### [Work instruction]
All of the data must be returned word for word.

### [Data to examine]

§ §

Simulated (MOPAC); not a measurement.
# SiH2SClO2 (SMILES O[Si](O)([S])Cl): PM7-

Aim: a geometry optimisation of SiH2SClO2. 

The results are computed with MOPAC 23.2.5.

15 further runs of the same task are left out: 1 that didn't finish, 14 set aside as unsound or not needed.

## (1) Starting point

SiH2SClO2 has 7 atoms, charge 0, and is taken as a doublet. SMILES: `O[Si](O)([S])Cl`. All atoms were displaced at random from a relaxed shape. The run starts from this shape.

§ §

### [Written solution]
Simulated (MOPAC); not a measurement.
# SiH2SClO2 (SMILES O[Si](O)([S])Cl): PM7-

Aim: a geometry optimisation of SiH2SClO2. 

The results are computed with MOPAC 23.2.5.

15 further runs of the same task are left out: 1 that didn't finish, 14 set aside as unsound or not needed.

## (1) Starting point

SiH2SClO2 has 7 atoms, charge 0, and is taken as a doublet. SMILES: `O[Si](O)([S])Cl`. All atoms were displaced at random from a relaxed shape. The run starts from this shape.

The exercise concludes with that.